§ Records shown:
━━━

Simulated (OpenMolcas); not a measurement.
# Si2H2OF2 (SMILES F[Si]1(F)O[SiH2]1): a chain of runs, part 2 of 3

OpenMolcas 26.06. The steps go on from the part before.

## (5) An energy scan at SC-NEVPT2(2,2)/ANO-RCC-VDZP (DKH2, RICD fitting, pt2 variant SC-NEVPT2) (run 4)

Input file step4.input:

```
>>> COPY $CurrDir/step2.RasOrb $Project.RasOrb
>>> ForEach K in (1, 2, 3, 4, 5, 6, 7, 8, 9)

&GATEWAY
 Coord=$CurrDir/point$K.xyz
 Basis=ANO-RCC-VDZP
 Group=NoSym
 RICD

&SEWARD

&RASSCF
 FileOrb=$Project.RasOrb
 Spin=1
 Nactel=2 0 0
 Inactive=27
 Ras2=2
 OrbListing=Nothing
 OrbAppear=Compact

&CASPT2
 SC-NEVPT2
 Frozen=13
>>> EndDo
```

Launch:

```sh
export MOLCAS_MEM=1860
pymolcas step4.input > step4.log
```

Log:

━━━

Answer by repeating every line of the listing exactly.

§ Expected answer:
Simulated (OpenMolcas); not a measurement.
# Si2H2OF2 (SMILES F[Si]1(F)O[SiH2]1): a chain of runs, part 2 of 3

OpenMolcas 26.06. The steps go on from the part before.

## (5) An energy scan at SC-NEVPT2(2,2)/ANO-RCC-VDZP (DKH2, RICD fitting, pt2 variant SC-NEVPT2) (run 4)

Input file step4.input:

```
>>> COPY $CurrDir/step2.RasOrb $Project.RasOrb
>>> ForEach K in (1, 2, 3, 4, 5, 6, 7, 8, 9)

&GATEWAY
 Coord=$CurrDir/point$K.xyz
 Basis=ANO-RCC-VDZP
 Group=NoSym
 RICD

&SEWARD

&RASSCF
 FileOrb=$Project.RasOrb
 Spin=1
 Nactel=2 0 0
 Inactive=27
 Ras2=2
 OrbListing=Nothing
 OrbAppear=Compact

&CASPT2
 SC-NEVPT2
 Frozen=13
>>> EndDo
```

Launch:

```sh
export MOLCAS_MEM=1860
pymolcas step4.input > step4.log
```

Log:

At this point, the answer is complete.